[Action item]
Both the line with "The structure is" and the line with "cell) -0.85 |" in the records below must appear in the output, along with every line between them, exactly and with nothing added.

_ _ _ _ _ _ _

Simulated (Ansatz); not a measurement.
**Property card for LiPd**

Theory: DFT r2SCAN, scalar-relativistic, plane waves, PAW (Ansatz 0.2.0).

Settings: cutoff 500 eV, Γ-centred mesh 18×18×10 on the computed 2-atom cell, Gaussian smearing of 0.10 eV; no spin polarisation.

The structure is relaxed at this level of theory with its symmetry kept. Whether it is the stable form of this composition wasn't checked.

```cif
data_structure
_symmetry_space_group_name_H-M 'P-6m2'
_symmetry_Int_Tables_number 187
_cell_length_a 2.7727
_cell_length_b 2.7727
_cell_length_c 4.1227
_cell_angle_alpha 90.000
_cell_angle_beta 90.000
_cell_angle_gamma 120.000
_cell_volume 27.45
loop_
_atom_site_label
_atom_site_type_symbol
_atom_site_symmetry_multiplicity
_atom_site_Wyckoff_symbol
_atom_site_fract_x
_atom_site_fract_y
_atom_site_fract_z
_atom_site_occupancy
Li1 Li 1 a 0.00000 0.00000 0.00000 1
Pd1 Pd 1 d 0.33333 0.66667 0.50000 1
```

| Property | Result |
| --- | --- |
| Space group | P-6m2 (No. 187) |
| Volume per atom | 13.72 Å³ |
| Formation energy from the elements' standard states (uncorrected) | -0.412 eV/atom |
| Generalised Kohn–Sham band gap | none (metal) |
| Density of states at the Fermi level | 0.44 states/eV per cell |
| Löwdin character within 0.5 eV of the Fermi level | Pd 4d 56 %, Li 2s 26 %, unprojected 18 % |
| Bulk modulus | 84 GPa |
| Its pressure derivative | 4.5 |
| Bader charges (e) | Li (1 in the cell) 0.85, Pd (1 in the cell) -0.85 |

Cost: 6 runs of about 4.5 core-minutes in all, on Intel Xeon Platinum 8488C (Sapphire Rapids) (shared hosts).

_ _ _ _ _ _ _

[Task answer]
The structure is relaxed at this level of theory with its symmetry kept. Whether it is the stable form of this composition wasn't checked.

```cif
data_structure
_symmetry_space_group_name_H-M 'P-6m2'
_symmetry_Int_Tables_number 187
_cell_length_a 2.7727
_cell_length_b 2.7727
_cell_length_c 4.1227
_cell_angle_alpha 90.000
_cell_angle_beta 90.000
_cell_angle_gamma 120.000
_cell_volume 27.45
loop_
_atom_site_label
_atom_site_type_symbol
_atom_site_symmetry_multiplicity
_atom_site_Wyckoff_symbol
_atom_site_fract_x
_atom_site_fract_y
_atom_site_fract_z
_atom_site_occupancy
Li1 Li 1 a 0.00000 0.00000 0.00000 1
Pd1 Pd 1 d 0.33333 0.66667 0.50000 1
```

| Property | Result |
| --- | --- |
| Space group | P-6m2 (No. 187) |
| Volume per atom | 13.72 Å³ |
| Formation energy from the elements' standard states (uncorrected) | -0.412 eV/atom |
| Generalised Kohn–Sham band gap | none (metal) |
| Density of states at the Fermi level | 0.44 states/eV per cell |
| Löwdin character within 0.5 eV of the Fermi level | Pd 4d 56 %, Li 2s 26 %, unprojected 18 % |
| Bulk modulus | 84 GPa |
| Its pressure derivative | 4.5 |
| Bader charges (e) | Li (1 in the cell) 0.85, Pd (1 in the cell) -0.85 |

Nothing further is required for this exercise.